Data extract:
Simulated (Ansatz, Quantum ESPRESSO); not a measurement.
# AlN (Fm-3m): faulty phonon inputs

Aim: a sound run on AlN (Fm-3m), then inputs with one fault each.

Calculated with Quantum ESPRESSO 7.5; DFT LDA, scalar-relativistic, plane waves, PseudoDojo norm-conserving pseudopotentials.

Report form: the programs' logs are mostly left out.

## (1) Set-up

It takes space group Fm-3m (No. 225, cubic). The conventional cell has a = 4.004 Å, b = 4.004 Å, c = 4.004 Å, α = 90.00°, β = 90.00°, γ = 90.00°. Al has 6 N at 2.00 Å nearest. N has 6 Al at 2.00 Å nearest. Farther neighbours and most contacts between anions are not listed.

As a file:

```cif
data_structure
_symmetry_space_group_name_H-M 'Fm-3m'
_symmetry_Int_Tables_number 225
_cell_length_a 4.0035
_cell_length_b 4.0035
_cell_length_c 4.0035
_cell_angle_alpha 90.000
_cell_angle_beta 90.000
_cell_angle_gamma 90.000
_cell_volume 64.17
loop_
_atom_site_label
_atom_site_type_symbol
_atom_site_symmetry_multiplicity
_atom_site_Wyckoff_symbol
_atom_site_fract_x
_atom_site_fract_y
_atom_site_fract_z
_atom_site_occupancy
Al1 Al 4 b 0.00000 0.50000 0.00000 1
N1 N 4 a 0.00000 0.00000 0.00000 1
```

Requirement:
Each line of the data must be retyped exactly.

Answer space:
Simulated (Ansatz, Quantum ESPRESSO); not a measurement.
# AlN (Fm-3m): faulty phonon inputs

Aim: a sound run on AlN (Fm-3m), then inputs with one fault each.

Calculated with Quantum ESPRESSO 7.5; DFT LDA, scalar-relativistic, plane waves, PseudoDojo norm-conserving pseudopotentials.

Report form: the programs' logs are mostly left out.

## (1) Set-up

It takes space group Fm-3m (No. 225, cubic). The conventional cell has a = 4.004 Å, b = 4.004 Å, c = 4.004 Å, α = 90.00°, β = 90.00°, γ = 90.00°. Al has 6 N at 2.00 Å nearest. N has 6 Al at 2.00 Å nearest. Farther neighbours and most contacts between anions are not listed.

As a file:

```cif
data_structure
_symmetry_space_group_name_H-M 'Fm-3m'
_symmetry_Int_Tables_number 225
_cell_length_a 4.0035
_cell_length_b 4.0035
_cell_length_c 4.0035
_cell_angle_alpha 90.000
_cell_angle_beta 90.000
_cell_angle_gamma 90.000
_cell_volume 64.17
loop_
_atom_site_label
_atom_site_type_symbol
_atom_site_symmetry_multiplicity
_atom_site_Wyckoff_symbol
_atom_site_fract_x
_atom_site_fract_y
_atom_site_fract_z
_atom_site_occupancy
Al1 Al 4 b 0.00000 0.50000 0.00000 1
N1 N 4 a 0.00000 0.00000 0.00000 1
```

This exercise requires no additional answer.